ENTRIES SHOWN:
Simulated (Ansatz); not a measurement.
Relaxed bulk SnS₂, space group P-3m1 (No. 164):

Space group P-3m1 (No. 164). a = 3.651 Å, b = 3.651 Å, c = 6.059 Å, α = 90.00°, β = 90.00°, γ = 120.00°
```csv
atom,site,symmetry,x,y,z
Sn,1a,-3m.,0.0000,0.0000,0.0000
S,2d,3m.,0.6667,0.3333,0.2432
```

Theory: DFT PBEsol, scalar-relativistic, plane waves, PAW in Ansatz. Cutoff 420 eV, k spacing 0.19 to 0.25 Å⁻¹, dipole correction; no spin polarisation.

EXERCISE:
Would you please give all of the entries above once more, exactly as they are?

EXERCISE ANSWER:
Simulated (Ansatz); not a measurement.
Relaxed bulk SnS₂, space group P-3m1 (No. 164):

Space group P-3m1 (No. 164). a = 3.651 Å, b = 3.651 Å, c = 6.059 Å, α = 90.00°, β = 90.00°, γ = 120.00°
```csv
atom,site,symmetry,x,y,z
Sn,1a,-3m.,0.0000,0.0000,0.0000
S,2d,3m.,0.6667,0.3333,0.2432
```

Theory: DFT PBEsol, scalar-relativistic, plane waves, PAW in Ansatz. Cutoff 420 eV, k spacing 0.19 to 0.25 Å⁻¹, dipole correction; no spin polarisation.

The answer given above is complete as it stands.